[Records shown — start]

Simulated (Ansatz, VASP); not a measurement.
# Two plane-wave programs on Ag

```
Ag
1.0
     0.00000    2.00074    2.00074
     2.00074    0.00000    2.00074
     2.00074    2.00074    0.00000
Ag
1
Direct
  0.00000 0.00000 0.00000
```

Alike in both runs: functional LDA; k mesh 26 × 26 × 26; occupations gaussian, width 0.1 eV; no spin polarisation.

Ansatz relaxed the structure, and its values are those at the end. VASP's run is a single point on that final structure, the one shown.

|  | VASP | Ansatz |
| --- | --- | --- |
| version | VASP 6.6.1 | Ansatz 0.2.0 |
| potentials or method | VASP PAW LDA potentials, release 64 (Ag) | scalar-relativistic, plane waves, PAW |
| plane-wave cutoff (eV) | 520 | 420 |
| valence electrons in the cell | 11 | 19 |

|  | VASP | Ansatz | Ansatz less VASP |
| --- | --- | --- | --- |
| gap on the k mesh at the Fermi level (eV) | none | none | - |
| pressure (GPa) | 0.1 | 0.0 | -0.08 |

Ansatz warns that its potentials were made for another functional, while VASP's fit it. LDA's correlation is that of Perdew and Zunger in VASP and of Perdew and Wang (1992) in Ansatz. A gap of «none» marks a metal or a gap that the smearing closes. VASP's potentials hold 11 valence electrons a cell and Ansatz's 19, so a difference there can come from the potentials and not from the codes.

[Records shown — finish]

▶ _Work request_: Reproduce verbatim the range of lines that opens the records and closes with the line containing "0.0 | -0.08 |". Omit everything after it.

▶ _Answer section_:
Simulated (Ansatz, VASP); not a measurement.
# Two plane-wave programs on Ag

```
Ag
1.0
     0.00000    2.00074    2.00074
     2.00074    0.00000    2.00074
     2.00074    2.00074    0.00000
Ag
1
Direct
  0.00000 0.00000 0.00000
```

Alike in both runs: functional LDA; k mesh 26 × 26 × 26; occupations gaussian, width 0.1 eV; no spin polarisation.

Ansatz relaxed the structure, and its values are those at the end. VASP's run is a single point on that final structure, the one shown.

|  | VASP | Ansatz |
| --- | --- | --- |
| version | VASP 6.6.1 | Ansatz 0.2.0 |
| potentials or method | VASP PAW LDA potentials, release 64 (Ag) | scalar-relativistic, plane waves, PAW |
| plane-wave cutoff (eV) | 520 | 420 |
| valence electrons in the cell | 11 | 19 |

|  | VASP | Ansatz | Ansatz less VASP |
| --- | --- | --- | --- |
| gap on the k mesh at the Fermi level (eV) | none | none | - |
| pressure (GPa) | 0.1 | 0.0 | -0.08 |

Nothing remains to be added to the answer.